Work task:
Print the data exactly as it is given, please.

Listed entries section start

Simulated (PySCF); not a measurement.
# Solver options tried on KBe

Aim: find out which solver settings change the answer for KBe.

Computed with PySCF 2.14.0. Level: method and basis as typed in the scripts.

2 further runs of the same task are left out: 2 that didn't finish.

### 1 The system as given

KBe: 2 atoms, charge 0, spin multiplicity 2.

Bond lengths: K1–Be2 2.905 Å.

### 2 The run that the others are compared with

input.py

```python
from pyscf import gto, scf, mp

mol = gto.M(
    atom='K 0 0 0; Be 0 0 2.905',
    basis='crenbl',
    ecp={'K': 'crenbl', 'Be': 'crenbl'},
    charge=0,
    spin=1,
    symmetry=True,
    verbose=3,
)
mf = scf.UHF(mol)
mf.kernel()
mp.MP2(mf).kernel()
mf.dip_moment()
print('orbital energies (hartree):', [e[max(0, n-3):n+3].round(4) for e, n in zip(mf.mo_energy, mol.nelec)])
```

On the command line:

Listed entries section end

Task output:
Simulated (PySCF); not a measurement.
# Solver options tried on KBe

Aim: find out which solver settings change the answer for KBe.

Computed with PySCF 2.14.0. Level: method and basis as typed in the scripts.

2 further runs of the same task are left out: 2 that didn't finish.

### 1 The system as given

KBe: 2 atoms, charge 0, spin multiplicity 2.

Bond lengths: K1–Be2 2.905 Å.

### 2 The run that the others are compared with

input.py

```python
from pyscf import gto, scf, mp

mol = gto.M(
    atom='K 0 0 0; Be 0 0 2.905',
    basis='crenbl',
    ecp={'K': 'crenbl', 'Be': 'crenbl'},
    charge=0,
    spin=1,
    symmetry=True,
    verbose=3,
)
mf = scf.UHF(mol)
mf.kernel()
mp.MP2(mf).kernel()
mf.dip_moment()
print('orbital energies (hartree):', [e[max(0, n-3):n+3].round(4) for e, n in zip(mf.mo_energy, mol.nelec)])
```

On the command line:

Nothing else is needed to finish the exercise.